ASSIGNMENT:
Word for word, copy all of the entries.

■ ■ ■

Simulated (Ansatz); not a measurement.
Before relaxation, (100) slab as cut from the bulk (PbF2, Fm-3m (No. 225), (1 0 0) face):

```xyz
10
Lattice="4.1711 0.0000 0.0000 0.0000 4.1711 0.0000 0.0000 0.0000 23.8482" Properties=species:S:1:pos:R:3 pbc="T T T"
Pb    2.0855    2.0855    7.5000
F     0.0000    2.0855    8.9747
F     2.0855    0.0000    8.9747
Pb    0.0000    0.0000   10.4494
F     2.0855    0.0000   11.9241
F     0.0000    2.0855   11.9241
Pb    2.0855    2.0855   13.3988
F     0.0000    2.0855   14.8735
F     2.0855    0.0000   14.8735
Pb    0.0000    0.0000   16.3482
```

■ ■ ■

EXERCISE RESULT:
Simulated (Ansatz); not a measurement.
Before relaxation, (100) slab as cut from the bulk (PbF2, Fm-3m (No. 225), (1 0 0) face):

```xyz
10
Lattice="4.1711 0.0000 0.0000 0.0000 4.1711 0.0000 0.0000 0.0000 23.8482" Properties=species:S:1:pos:R:3 pbc="T T T"
Pb    2.0855    2.0855    7.5000
F     0.0000    2.0855    8.9747
F     2.0855    0.0000    8.9747
Pb    0.0000    0.0000   10.4494
F     2.0855    0.0000   11.9241
F     0.0000    2.0855   11.9241
Pb    2.0855    2.0855   13.3988
F     0.0000    2.0855   14.8735
F     2.0855    0.0000   14.8735
Pb    0.0000    0.0000   16.3482
```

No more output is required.